** Data under study follows **

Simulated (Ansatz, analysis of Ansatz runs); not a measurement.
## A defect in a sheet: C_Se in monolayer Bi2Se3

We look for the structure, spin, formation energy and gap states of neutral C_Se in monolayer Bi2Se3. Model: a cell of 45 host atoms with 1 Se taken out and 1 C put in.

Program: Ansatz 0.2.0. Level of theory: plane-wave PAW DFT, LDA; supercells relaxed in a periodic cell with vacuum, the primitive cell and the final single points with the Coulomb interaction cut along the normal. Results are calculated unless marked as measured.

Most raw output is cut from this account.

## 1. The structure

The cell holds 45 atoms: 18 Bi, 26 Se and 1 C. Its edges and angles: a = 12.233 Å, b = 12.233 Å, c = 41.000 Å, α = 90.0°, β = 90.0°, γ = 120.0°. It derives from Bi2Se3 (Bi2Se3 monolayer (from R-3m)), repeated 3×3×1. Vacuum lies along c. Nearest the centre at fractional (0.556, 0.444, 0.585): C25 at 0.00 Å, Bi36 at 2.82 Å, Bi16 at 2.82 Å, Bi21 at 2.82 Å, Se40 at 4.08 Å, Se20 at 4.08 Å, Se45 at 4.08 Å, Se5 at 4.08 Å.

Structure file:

** End of Data under study **

Work item
Give all the records above again, wording unchanged.

Task output
Simulated (Ansatz, analysis of Ansatz runs); not a measurement.
## A defect in a sheet: C_Se in monolayer Bi2Se3

We look for the structure, spin, formation energy and gap states of neutral C_Se in monolayer Bi2Se3. Model: a cell of 45 host atoms with 1 Se taken out and 1 C put in.

Program: Ansatz 0.2.0. Level of theory: plane-wave PAW DFT, LDA; supercells relaxed in a periodic cell with vacuum, the primitive cell and the final single points with the Coulomb interaction cut along the normal. Results are calculated unless marked as measured.

Most raw output is cut from this account.

## 1. The structure

The cell holds 45 atoms: 18 Bi, 26 Se and 1 C. Its edges and angles: a = 12.233 Å, b = 12.233 Å, c = 41.000 Å, α = 90.0°, β = 90.0°, γ = 120.0°. It derives from Bi2Se3 (Bi2Se3 monolayer (from R-3m)), repeated 3×3×1. Vacuum lies along c. Nearest the centre at fractional (0.556, 0.444, 0.585): C25 at 0.00 Å, Bi36 at 2.82 Å, Bi16 at 2.82 Å, Bi21 at 2.82 Å, Se40 at 4.08 Å, Se20 at 4.08 Å, Se45 at 4.08 Å, Se5 at 4.08 Å.

Structure file:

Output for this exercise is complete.